Work item:
Start at the first line of the material below and retype each line through the one containing "Answer. Over 38", exactly.

Provided material:
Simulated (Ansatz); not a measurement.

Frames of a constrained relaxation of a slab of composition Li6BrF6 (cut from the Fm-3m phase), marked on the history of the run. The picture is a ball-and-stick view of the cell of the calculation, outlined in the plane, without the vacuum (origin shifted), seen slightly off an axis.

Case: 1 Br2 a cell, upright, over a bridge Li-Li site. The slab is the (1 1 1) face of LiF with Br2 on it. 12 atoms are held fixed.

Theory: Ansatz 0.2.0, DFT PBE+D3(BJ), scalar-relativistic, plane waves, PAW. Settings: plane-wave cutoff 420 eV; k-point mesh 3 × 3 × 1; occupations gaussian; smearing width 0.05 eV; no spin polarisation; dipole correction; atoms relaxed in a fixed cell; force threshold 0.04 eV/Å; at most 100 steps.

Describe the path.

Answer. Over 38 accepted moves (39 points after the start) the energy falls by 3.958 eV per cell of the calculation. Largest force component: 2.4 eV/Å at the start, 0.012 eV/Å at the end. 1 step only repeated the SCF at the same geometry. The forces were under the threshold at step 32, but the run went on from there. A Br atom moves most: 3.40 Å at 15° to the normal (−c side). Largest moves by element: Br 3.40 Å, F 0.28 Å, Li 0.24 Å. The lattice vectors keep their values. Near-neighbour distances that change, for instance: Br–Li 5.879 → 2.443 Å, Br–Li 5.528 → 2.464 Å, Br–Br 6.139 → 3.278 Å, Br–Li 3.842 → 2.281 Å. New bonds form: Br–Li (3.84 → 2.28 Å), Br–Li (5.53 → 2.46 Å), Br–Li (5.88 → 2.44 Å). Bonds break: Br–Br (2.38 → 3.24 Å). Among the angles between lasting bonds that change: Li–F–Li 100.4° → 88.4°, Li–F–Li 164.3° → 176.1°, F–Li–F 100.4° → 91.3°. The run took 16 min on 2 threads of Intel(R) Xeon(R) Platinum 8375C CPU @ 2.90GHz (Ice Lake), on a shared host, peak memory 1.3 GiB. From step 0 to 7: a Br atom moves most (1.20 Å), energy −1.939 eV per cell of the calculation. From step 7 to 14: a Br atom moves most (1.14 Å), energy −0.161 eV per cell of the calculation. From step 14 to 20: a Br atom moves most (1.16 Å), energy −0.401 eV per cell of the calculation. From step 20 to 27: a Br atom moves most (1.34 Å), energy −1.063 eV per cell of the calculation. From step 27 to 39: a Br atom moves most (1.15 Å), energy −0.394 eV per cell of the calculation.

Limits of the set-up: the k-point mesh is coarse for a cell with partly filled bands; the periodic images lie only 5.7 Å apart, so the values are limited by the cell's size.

Your response:
Simulated (Ansatz); not a measurement.

Frames of a constrained relaxation of a slab of composition Li6BrF6 (cut from the Fm-3m phase), marked on the history of the run. The picture is a ball-and-stick view of the cell of the calculation, outlined in the plane, without the vacuum (origin shifted), seen slightly off an axis.

Case: 1 Br2 a cell, upright, over a bridge Li-Li site. The slab is the (1 1 1) face of LiF with Br2 on it. 12 atoms are held fixed.

Theory: Ansatz 0.2.0, DFT PBE+D3(BJ), scalar-relativistic, plane waves, PAW. Settings: plane-wave cutoff 420 eV; k-point mesh 3 × 3 × 1; occupations gaussian; smearing width 0.05 eV; no spin polarisation; dipole correction; atoms relaxed in a fixed cell; force threshold 0.04 eV/Å; at most 100 steps.

Describe the path.

Answer. Over 38 accepted moves (39 points after the start) the energy falls by 3.958 eV per cell of the calculation. Largest force component: 2.4 eV/Å at the start, 0.012 eV/Å at the end. 1 step only repeated the SCF at the same geometry. The forces were under the threshold at step 32, but the run went on from there. A Br atom moves most: 3.40 Å at 15° to the normal (−c side). Largest moves by element: Br 3.40 Å, F 0.28 Å, Li 0.24 Å. The lattice vectors keep their values. Near-neighbour distances that change, for instance: Br–Li 5.879 → 2.443 Å, Br–Li 5.528 → 2.464 Å, Br–Br 6.139 → 3.278 Å, Br–Li 3.842 → 2.281 Å. New bonds form: Br–Li (3.84 → 2.28 Å), Br–Li (5.53 → 2.46 Å), Br–Li (5.88 → 2.44 Å). Bonds break: Br–Br (2.38 → 3.24 Å). Among the angles between lasting bonds that change: Li–F–Li 100.4° → 88.4°, Li–F–Li 164.3° → 176.1°, F–Li–F 100.4° → 91.3°. The run took 16 min on 2 threads of Intel(R) Xeon(R) Platinum 8375C CPU @ 2.90GHz (Ice Lake), on a shared host, peak memory 1.3 GiB. From step 0 to 7: a Br atom moves most (1.20 Å), energy −1.939 eV per cell of the calculation. From step 7 to 14: a Br atom moves most (1.14 Å), energy −0.161 eV per cell of the calculation. From step 14 to 20: a Br atom moves most (1.16 Å), energy −0.401 eV per cell of the calculation. From step 20 to 27: a Br atom moves most (1.34 Å), energy −1.063 eV per cell of the calculation. From step 27 to 39: a Br atom moves most (1.15 Å), energy −0.394 eV per cell of the calculation.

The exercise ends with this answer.